- - - -
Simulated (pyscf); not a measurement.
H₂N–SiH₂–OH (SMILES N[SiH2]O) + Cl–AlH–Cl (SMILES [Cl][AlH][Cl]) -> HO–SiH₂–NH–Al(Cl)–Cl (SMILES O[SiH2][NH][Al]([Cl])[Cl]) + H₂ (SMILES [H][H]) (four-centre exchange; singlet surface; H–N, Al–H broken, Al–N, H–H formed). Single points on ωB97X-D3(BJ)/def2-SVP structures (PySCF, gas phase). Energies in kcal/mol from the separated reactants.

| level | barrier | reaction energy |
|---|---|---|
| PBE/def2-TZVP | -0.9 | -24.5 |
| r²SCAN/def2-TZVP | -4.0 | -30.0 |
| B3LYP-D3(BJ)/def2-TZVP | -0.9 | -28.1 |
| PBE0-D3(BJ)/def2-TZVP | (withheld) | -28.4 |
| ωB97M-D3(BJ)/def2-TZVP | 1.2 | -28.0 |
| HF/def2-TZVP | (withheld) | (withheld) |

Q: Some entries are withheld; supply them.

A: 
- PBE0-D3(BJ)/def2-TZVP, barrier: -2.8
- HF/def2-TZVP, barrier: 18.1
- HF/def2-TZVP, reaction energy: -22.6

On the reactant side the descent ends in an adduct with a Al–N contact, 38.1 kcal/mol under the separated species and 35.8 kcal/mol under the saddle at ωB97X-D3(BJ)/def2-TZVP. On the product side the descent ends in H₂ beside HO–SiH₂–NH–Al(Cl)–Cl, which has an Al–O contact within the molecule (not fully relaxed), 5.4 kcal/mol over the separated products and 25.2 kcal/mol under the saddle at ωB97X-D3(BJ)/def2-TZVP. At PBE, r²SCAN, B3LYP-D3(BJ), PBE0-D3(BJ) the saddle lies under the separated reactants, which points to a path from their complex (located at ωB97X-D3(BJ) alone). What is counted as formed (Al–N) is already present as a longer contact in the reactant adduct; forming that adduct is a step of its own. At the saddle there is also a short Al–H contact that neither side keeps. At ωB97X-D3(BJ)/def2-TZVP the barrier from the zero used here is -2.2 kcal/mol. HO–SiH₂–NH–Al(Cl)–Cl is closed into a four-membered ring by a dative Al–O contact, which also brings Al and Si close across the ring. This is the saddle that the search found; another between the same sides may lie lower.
- - - -

Transcribe each line of the data above, unaltered, from the one where "- PBE0-D3(BJ)/def2-TZVP, barrier: -2.8" appears to the one where "- HF/def2-TZVP, reaction energy: -22.6" appears, inclusive of both.

> [WRITTEN SOLUTION]:
- PBE0-D3(BJ)/def2-TZVP, barrier: -2.8
- HF/def2-TZVP, barrier: 18.1
- HF/def2-TZVP, reaction energy: -22.6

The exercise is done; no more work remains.